**Material provided:**
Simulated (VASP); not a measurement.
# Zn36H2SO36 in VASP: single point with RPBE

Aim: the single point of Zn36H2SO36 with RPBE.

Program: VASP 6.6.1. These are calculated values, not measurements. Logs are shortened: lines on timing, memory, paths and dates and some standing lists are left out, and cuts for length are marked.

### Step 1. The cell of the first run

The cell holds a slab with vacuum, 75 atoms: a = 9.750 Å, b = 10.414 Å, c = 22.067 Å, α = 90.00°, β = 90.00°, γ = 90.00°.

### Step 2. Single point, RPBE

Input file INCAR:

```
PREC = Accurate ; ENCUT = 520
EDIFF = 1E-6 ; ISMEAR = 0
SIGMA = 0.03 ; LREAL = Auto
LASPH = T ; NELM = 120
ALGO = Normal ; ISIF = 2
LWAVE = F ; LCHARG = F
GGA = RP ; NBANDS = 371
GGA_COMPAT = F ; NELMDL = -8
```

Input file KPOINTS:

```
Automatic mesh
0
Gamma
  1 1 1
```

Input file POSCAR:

**Work instruction:** The lines from the first of the entries through the line holding "### Step 1. The cell of the first run" are to be restated word for word, and no others.

**Response box:**
Simulated (VASP); not a measurement.
# Zn36H2SO36 in VASP: single point with RPBE

Aim: the single point of Zn36H2SO36 with RPBE.

Program: VASP 6.6.1. These are calculated values, not measurements. Logs are shortened: lines on timing, memory, paths and dates and some standing lists are left out, and cuts for length are marked.

### Step 1. The cell of the first run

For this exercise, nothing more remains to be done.